● **Material shown**
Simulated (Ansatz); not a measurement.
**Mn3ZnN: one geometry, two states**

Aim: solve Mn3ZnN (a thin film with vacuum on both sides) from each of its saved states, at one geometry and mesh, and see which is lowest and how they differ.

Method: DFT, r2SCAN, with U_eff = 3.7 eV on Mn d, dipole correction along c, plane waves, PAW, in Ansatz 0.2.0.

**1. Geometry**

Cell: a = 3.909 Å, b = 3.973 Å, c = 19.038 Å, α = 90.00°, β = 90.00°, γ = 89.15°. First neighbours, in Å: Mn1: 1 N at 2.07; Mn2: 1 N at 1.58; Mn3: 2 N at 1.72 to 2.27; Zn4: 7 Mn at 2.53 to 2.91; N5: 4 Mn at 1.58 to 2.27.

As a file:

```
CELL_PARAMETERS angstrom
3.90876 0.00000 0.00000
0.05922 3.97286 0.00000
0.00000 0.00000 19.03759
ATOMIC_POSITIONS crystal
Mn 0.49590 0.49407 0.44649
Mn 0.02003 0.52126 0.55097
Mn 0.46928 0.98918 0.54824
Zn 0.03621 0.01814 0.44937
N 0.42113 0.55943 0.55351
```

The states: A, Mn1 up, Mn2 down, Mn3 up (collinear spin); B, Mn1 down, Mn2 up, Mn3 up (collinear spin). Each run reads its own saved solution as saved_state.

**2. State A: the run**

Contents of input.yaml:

● **Work task**
Working from the material above, retype exactly the lines from the one with "Method: DFT, r2SCAN, with" through the one with "A: the run**", both included, and only those lines.

● **Written response**
Method: DFT, r2SCAN, with U_eff = 3.7 eV on Mn d, dipole correction along c, plane waves, PAW, in Ansatz 0.2.0.

**1. Geometry**

Cell: a = 3.909 Å, b = 3.973 Å, c = 19.038 Å, α = 90.00°, β = 90.00°, γ = 89.15°. First neighbours, in Å: Mn1: 1 N at 2.07; Mn2: 1 N at 1.58; Mn3: 2 N at 1.72 to 2.27; Zn4: 7 Mn at 2.53 to 2.91; N5: 4 Mn at 1.58 to 2.27.

As a file:

```
CELL_PARAMETERS angstrom
3.90876 0.00000 0.00000
0.05922 3.97286 0.00000
0.00000 0.00000 19.03759
ATOMIC_POSITIONS crystal
Mn 0.49590 0.49407 0.44649
Mn 0.02003 0.52126 0.55097
Mn 0.46928 0.98918 0.54824
Zn 0.03621 0.01814 0.44937
N 0.42113 0.55943 0.55351
```

The states: A, Mn1 up, Mn2 down, Mn3 up (collinear spin); B, Mn1 down, Mn2 up, Mn3 up (collinear spin). Each run reads its own saved solution as saved_state.

**2. State A: the run**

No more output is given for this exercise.